§

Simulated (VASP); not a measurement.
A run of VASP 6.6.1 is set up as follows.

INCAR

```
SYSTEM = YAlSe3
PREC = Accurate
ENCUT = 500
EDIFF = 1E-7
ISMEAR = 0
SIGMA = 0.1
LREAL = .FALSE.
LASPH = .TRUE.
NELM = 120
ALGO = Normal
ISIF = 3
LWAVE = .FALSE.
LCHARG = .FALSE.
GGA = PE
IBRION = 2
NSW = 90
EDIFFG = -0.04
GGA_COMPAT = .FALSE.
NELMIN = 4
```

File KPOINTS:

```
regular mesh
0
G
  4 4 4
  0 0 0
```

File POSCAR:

§

- **Required action**
The records above are to be printed out again exactly, without omission.

- **Exercise result**
Simulated (VASP); not a measurement.
A run of VASP 6.6.1 is set up as follows.

INCAR

```
SYSTEM = YAlSe3
PREC = Accurate
ENCUT = 500
EDIFF = 1E-7
ISMEAR = 0
SIGMA = 0.1
LREAL = .FALSE.
LASPH = .TRUE.
NELM = 120
ALGO = Normal
ISIF = 3
LWAVE = .FALSE.
LCHARG = .FALSE.
GGA = PE
IBRION = 2
NSW = 90
EDIFFG = -0.04
GGA_COMPAT = .FALSE.
NELMIN = 4
```

File KPOINTS:

```
regular mesh
0
G
  4 4 4
  0 0 0
```

File POSCAR:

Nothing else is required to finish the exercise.